═════ EXTRACTED MATERIAL
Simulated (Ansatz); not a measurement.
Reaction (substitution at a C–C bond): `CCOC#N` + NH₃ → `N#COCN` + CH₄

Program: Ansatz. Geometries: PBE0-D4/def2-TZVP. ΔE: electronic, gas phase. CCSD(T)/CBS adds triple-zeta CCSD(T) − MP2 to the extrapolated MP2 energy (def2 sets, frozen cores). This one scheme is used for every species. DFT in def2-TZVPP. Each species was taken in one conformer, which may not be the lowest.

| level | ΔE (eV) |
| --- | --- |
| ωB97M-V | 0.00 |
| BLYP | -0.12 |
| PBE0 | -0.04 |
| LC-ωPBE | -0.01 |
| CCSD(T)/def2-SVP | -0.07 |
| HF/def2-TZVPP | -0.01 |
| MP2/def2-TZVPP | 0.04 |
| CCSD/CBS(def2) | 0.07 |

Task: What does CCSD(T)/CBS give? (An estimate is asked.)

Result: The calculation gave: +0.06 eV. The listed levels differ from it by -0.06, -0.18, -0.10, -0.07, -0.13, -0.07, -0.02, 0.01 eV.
══════════

_WORK TASK_
Extract the full set of entries word for word.

_EXERCISE OUTPUT_
Simulated (Ansatz); not a measurement.
Reaction (substitution at a C–C bond): `CCOC#N` + NH₃ → `N#COCN` + CH₄

Program: Ansatz. Geometries: PBE0-D4/def2-TZVP. ΔE: electronic, gas phase. CCSD(T)/CBS adds triple-zeta CCSD(T) − MP2 to the extrapolated MP2 energy (def2 sets, frozen cores). This one scheme is used for every species. DFT in def2-TZVPP. Each species was taken in one conformer, which may not be the lowest.

| level | ΔE (eV) |
| --- | --- |
| ωB97M-V | 0.00 |
| BLYP | -0.12 |
| PBE0 | -0.04 |
| LC-ωPBE | -0.01 |
| CCSD(T)/def2-SVP | -0.07 |
| HF/def2-TZVPP | -0.01 |
| MP2/def2-TZVPP | 0.04 |
| CCSD/CBS(def2) | 0.07 |

Task: What does CCSD(T)/CBS give? (An estimate is asked.)

Result: The calculation gave: +0.06 eV. The listed levels differ from it by -0.06, -0.18, -0.10, -0.07, -0.13, -0.07, -0.02, 0.01 eV.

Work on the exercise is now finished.